#### DATA SHOWN
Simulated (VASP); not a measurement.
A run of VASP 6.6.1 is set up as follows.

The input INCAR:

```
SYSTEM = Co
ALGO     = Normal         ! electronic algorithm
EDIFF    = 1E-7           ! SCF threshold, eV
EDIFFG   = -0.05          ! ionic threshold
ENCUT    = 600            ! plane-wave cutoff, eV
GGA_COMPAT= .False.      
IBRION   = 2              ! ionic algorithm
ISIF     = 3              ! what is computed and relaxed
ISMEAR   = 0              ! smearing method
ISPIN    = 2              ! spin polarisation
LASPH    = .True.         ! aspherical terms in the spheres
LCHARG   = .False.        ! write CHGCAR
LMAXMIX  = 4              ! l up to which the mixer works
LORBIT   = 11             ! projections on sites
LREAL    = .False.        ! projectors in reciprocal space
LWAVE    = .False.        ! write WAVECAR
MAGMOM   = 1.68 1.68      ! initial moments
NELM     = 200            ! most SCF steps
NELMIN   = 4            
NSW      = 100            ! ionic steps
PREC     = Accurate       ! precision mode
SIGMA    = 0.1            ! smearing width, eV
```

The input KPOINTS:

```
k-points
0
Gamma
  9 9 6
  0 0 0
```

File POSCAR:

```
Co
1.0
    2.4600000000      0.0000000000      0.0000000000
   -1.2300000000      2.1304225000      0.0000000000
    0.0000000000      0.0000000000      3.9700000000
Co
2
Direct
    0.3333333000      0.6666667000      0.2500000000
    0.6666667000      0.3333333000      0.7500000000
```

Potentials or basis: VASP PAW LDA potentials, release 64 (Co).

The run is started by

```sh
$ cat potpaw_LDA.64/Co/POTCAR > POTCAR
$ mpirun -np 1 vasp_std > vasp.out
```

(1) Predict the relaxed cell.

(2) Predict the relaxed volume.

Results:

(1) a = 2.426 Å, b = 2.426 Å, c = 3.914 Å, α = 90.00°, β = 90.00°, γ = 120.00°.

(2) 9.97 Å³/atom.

#### TASK ITEM
Each line from the start of the listing above through the line containing "(1) a = 2.426" should be copied exactly, please, with no other lines added.

#### YOUR RESPONSE
Simulated (VASP); not a measurement.
A run of VASP 6.6.1 is set up as follows.

The input INCAR:

```
SYSTEM = Co
ALGO     = Normal         ! electronic algorithm
EDIFF    = 1E-7           ! SCF threshold, eV
EDIFFG   = -0.05          ! ionic threshold
ENCUT    = 600            ! plane-wave cutoff, eV
GGA_COMPAT= .False.      
IBRION   = 2              ! ionic algorithm
ISIF     = 3              ! what is computed and relaxed
ISMEAR   = 0              ! smearing method
ISPIN    = 2              ! spin polarisation
LASPH    = .True.         ! aspherical terms in the spheres
LCHARG   = .False.        ! write CHGCAR
LMAXMIX  = 4              ! l up to which the mixer works
LORBIT   = 11             ! projections on sites
LREAL    = .False.        ! projectors in reciprocal space
LWAVE    = .False.        ! write WAVECAR
MAGMOM   = 1.68 1.68      ! initial moments
NELM     = 200            ! most SCF steps
NELMIN   = 4            
NSW      = 100            ! ionic steps
PREC     = Accurate       ! precision mode
SIGMA    = 0.1            ! smearing width, eV
```

The input KPOINTS:

```
k-points
0
Gamma
  9 9 6
  0 0 0
```

File POSCAR:

```
Co
1.0
    2.4600000000      0.0000000000      0.0000000000
   -1.2300000000      2.1304225000      0.0000000000
    0.0000000000      0.0000000000      3.9700000000
Co
2
Direct
    0.3333333000      0.6666667000      0.2500000000
    0.6666667000      0.3333333000      0.7500000000
```

Potentials or basis: VASP PAW LDA potentials, release 64 (Co).

The run is started by

```sh
$ cat potpaw_LDA.64/Co/POTCAR > POTCAR
$ mpirun -np 1 vasp_std > vasp.out
```

(1) Predict the relaxed cell.

(2) Predict the relaxed volume.

Results:

(1) a = 2.426 Å, b = 2.426 Å, c = 3.914 Å, α = 90.00°, β = 90.00°, γ = 120.00°.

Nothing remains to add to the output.